_Work task_. Could you reproduce all of the records exactly?

┌──
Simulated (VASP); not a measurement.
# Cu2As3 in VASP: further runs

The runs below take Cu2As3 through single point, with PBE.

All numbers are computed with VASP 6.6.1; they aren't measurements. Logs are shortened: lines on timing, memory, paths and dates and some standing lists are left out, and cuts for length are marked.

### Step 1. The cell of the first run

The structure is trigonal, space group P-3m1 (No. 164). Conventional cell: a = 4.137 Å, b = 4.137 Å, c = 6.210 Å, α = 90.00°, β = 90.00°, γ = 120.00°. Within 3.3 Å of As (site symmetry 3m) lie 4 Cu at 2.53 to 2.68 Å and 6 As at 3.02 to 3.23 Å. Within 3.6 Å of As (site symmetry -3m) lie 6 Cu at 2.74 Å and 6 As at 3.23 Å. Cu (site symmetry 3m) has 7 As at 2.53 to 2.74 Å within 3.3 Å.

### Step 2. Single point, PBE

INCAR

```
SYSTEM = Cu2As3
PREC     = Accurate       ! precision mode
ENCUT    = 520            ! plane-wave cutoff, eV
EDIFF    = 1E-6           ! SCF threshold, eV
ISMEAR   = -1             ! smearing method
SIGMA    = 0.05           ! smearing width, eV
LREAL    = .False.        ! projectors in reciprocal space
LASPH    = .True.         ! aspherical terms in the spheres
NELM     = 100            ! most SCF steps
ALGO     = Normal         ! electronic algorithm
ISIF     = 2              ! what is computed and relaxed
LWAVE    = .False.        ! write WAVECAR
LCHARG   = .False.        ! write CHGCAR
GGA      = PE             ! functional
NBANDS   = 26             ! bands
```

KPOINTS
└──

_Response box_.
Simulated (VASP); not a measurement.
# Cu2As3 in VASP: further runs

The runs below take Cu2As3 through single point, with PBE.

All numbers are computed with VASP 6.6.1; they aren't measurements. Logs are shortened: lines on timing, memory, paths and dates and some standing lists are left out, and cuts for length are marked.

### Step 1. The cell of the first run

The structure is trigonal, space group P-3m1 (No. 164). Conventional cell: a = 4.137 Å, b = 4.137 Å, c = 6.210 Å, α = 90.00°, β = 90.00°, γ = 120.00°. Within 3.3 Å of As (site symmetry 3m) lie 4 Cu at 2.53 to 2.68 Å and 6 As at 3.02 to 3.23 Å. Within 3.6 Å of As (site symmetry -3m) lie 6 Cu at 2.74 Å and 6 As at 3.23 Å. Cu (site symmetry 3m) has 7 As at 2.53 to 2.74 Å within 3.3 Å.

### Step 2. Single point, PBE

INCAR

```
SYSTEM = Cu2As3
PREC     = Accurate       ! precision mode
ENCUT    = 520            ! plane-wave cutoff, eV
EDIFF    = 1E-6           ! SCF threshold, eV
ISMEAR   = -1             ! smearing method
SIGMA    = 0.05           ! smearing width, eV
LREAL    = .False.        ! projectors in reciprocal space
LASPH    = .True.         ! aspherical terms in the spheres
NELM     = 100            ! most SCF steps
ALGO     = Normal         ! electronic algorithm
ISIF     = 2              ! what is computed and relaxed
LWAVE    = .False.        ! write WAVECAR
LCHARG   = .False.        ! write CHGCAR
GGA      = PE             ! functional
NBANDS   = 26             ! bands
```

KPOINTS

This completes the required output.